═══ Supplied material
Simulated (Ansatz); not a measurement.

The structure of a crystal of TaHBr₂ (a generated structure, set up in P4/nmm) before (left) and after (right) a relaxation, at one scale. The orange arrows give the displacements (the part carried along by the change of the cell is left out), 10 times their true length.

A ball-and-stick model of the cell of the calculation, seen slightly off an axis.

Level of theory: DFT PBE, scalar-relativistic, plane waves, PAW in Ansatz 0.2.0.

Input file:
══════

** Required action **
Lines from the first one above through the line containing "The structure of" are to be retyped exactly, both included, and nothing more.

** Task solution **
Simulated (Ansatz); not a measurement.

The structure of a crystal of TaHBr₂ (a generated structure, set up in P4/nmm) before (left) and after (right) a relaxation, at one scale. The orange arrows give the displacements (the part carried along by the change of the cell is left out), 10 times their true length.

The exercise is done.